Exercise:
For the listing that follows, give again exactly the lines from the one with "Na 2 | 8.34 |" to the one with "Å | Re | Im |", including both.

Recorded information:
────

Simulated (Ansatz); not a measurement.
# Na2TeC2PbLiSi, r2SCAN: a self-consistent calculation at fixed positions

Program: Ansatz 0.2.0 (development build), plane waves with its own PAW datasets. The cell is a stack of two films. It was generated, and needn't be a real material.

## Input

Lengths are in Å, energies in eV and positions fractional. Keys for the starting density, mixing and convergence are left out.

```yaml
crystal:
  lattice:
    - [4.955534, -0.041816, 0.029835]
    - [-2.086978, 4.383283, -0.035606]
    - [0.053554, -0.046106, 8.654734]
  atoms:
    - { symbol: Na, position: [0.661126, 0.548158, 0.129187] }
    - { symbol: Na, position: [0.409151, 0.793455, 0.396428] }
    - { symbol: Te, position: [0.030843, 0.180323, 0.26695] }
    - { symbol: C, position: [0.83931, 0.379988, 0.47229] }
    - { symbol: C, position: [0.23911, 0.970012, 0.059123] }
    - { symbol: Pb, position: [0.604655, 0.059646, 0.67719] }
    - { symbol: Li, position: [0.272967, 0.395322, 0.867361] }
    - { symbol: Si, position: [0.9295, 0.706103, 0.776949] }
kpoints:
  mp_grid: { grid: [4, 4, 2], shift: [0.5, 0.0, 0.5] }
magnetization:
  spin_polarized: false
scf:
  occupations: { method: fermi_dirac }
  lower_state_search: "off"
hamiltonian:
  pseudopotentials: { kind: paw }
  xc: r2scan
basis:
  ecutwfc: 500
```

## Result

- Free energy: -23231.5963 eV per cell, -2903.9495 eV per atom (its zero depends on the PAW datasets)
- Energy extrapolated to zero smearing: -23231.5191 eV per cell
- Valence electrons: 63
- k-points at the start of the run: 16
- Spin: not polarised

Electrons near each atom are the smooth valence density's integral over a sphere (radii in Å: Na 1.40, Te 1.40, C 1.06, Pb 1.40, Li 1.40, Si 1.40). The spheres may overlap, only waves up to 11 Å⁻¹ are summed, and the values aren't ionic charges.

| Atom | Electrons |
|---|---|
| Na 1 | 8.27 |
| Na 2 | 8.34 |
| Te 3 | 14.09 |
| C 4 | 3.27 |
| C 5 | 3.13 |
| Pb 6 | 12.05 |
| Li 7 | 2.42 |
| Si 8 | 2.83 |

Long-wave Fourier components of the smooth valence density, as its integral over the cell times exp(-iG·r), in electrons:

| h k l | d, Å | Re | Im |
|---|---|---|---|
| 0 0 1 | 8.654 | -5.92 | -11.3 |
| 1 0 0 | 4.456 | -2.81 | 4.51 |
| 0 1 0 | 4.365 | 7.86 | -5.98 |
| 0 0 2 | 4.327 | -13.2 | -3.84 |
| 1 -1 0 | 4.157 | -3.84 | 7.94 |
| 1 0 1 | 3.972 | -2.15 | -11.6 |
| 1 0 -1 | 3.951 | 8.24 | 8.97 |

────

Exercise response:
| Na 2 | 8.34 |
| Te 3 | 14.09 |
| C 4 | 3.27 |
| C 5 | 3.13 |
| Pb 6 | 12.05 |
| Li 7 | 2.42 |
| Si 8 | 2.83 |

Long-wave Fourier components of the smooth valence density, as its integral over the cell times exp(-iG·r), in electrons:

| h k l | d, Å | Re | Im |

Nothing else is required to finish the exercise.